[Information shown]
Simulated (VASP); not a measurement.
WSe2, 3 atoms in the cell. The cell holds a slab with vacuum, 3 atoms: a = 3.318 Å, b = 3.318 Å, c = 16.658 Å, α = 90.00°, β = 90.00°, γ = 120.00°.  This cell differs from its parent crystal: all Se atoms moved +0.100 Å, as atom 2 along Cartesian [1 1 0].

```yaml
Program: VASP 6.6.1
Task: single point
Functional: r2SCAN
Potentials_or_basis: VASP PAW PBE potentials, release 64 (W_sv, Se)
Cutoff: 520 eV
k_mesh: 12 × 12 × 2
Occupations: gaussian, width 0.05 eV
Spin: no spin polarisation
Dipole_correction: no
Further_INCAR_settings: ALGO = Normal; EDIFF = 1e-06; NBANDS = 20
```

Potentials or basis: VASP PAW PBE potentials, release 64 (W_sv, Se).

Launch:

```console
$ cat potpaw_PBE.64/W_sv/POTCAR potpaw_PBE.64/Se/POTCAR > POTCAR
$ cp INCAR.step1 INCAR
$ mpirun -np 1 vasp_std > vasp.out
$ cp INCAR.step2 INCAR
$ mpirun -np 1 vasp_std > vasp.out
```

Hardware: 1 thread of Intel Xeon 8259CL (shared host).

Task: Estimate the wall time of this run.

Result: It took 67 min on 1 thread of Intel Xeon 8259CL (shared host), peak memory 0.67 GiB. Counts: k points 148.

[Brief] The lines needed run from the first line of the data through the line containing "Task: Estimate the wall time of this run."; give them again exactly and nothing else.

[Your solution]
Simulated (VASP); not a measurement.
WSe2, 3 atoms in the cell. The cell holds a slab with vacuum, 3 atoms: a = 3.318 Å, b = 3.318 Å, c = 16.658 Å, α = 90.00°, β = 90.00°, γ = 120.00°.  This cell differs from its parent crystal: all Se atoms moved +0.100 Å, as atom 2 along Cartesian [1 1 0].

```yaml
Program: VASP 6.6.1
Task: single point
Functional: r2SCAN
Potentials_or_basis: VASP PAW PBE potentials, release 64 (W_sv, Se)
Cutoff: 520 eV
k_mesh: 12 × 12 × 2
Occupations: gaussian, width 0.05 eV
Spin: no spin polarisation
Dipole_correction: no
Further_INCAR_settings: ALGO = Normal; EDIFF = 1e-06; NBANDS = 20
```

Potentials or basis: VASP PAW PBE potentials, release 64 (W_sv, Se).

Launch:

```console
$ cat potpaw_PBE.64/W_sv/POTCAR potpaw_PBE.64/Se/POTCAR > POTCAR
$ cp INCAR.step1 INCAR
$ mpirun -np 1 vasp_std > vasp.out
$ cp INCAR.step2 INCAR
$ mpirun -np 1 vasp_std > vasp.out
```

Hardware: 1 thread of Intel Xeon 8259CL (shared host).

Task: Estimate the wall time of this run.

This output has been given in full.